DATA EXTRACTS
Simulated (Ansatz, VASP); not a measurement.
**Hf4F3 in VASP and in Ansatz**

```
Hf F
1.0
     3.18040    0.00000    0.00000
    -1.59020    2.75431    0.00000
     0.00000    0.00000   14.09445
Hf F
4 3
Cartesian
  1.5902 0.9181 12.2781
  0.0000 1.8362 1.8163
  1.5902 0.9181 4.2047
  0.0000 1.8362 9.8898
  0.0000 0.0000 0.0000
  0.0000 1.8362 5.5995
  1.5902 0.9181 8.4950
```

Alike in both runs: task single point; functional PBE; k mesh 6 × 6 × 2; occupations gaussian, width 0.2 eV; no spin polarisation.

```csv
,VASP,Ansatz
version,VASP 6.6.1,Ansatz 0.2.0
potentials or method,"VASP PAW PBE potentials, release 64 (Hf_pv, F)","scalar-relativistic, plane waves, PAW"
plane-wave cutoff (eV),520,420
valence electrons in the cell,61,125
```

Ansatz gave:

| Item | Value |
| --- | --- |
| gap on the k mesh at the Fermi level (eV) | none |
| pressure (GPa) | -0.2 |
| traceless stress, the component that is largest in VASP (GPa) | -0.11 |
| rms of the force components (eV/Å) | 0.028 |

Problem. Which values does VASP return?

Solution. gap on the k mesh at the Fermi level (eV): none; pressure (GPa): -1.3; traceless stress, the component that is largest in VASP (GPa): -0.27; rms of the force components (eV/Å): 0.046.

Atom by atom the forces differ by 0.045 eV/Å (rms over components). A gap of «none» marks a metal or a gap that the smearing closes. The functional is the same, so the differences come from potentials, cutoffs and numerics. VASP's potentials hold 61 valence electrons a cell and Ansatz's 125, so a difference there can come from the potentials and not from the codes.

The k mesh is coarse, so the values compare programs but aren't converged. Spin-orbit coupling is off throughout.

ASSIGNMENT
Extract the lines above, from the first one through the one containing "Solution. gap on", and return only those, unchanged.

RESULT
Simulated (Ansatz, VASP); not a measurement.
**Hf4F3 in VASP and in Ansatz**

```
Hf F
1.0
     3.18040    0.00000    0.00000
    -1.59020    2.75431    0.00000
     0.00000    0.00000   14.09445
Hf F
4 3
Cartesian
  1.5902 0.9181 12.2781
  0.0000 1.8362 1.8163
  1.5902 0.9181 4.2047
  0.0000 1.8362 9.8898
  0.0000 0.0000 0.0000
  0.0000 1.8362 5.5995
  1.5902 0.9181 8.4950
```

Alike in both runs: task single point; functional PBE; k mesh 6 × 6 × 2; occupations gaussian, width 0.2 eV; no spin polarisation.

```csv
,VASP,Ansatz
version,VASP 6.6.1,Ansatz 0.2.0
potentials or method,"VASP PAW PBE potentials, release 64 (Hf_pv, F)","scalar-relativistic, plane waves, PAW"
plane-wave cutoff (eV),520,420
valence electrons in the cell,61,125
```

Ansatz gave:

| Item | Value |
| --- | --- |
| gap on the k mesh at the Fermi level (eV) | none |
| pressure (GPa) | -0.2 |
| traceless stress, the component that is largest in VASP (GPa) | -0.11 |
| rms of the force components (eV/Å) | 0.028 |

Problem. Which values does VASP return?

Solution. gap on the k mesh at the Fermi level (eV): none; pressure (GPa): -1.3; traceless stress, the component that is largest in VASP (GPa): -0.27; rms of the force components (eV/Å): 0.046.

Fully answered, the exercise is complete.